- [EXERCISE]
Start at the line below containing "- Free energy: -69930.1163" and stop at the line containing "- Spin: not polarised". Repeat every line of that stretch exactly, and nothing outside it.

##### RECORDS SUPPLIED

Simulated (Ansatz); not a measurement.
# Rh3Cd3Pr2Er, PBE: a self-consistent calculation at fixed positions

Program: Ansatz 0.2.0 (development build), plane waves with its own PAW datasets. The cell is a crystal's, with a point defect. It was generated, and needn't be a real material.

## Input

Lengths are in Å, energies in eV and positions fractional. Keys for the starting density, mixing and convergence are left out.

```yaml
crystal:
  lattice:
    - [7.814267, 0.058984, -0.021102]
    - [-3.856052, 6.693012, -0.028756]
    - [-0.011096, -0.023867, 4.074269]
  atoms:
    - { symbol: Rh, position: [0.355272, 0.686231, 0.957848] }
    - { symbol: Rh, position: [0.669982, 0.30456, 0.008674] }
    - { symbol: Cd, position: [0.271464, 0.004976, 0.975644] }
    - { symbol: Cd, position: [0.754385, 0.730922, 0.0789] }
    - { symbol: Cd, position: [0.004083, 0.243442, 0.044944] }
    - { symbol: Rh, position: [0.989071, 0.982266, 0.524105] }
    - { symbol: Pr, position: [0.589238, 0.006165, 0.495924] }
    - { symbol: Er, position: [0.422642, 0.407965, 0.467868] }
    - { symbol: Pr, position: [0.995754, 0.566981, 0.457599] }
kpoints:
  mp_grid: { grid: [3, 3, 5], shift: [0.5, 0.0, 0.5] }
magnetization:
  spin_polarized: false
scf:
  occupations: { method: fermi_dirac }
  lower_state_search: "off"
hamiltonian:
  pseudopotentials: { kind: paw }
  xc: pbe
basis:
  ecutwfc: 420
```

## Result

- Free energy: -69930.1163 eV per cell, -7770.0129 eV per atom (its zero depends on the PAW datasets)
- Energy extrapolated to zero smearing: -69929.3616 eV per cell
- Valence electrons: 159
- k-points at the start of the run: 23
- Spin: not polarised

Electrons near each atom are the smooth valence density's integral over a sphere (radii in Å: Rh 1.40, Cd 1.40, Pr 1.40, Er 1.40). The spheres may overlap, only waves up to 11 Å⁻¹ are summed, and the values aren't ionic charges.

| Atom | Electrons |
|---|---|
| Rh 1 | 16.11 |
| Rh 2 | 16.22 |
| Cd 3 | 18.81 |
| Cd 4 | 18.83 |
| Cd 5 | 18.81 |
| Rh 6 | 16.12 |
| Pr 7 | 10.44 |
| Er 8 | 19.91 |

##########

- [WRITTEN RESPONSE]
- Free energy: -69930.1163 eV per cell, -7770.0129 eV per atom (its zero depends on the PAW datasets)
- Energy extrapolated to zero smearing: -69929.3616 eV per cell
- Valence electrons: 159
- k-points at the start of the run: 23
- Spin: not polarised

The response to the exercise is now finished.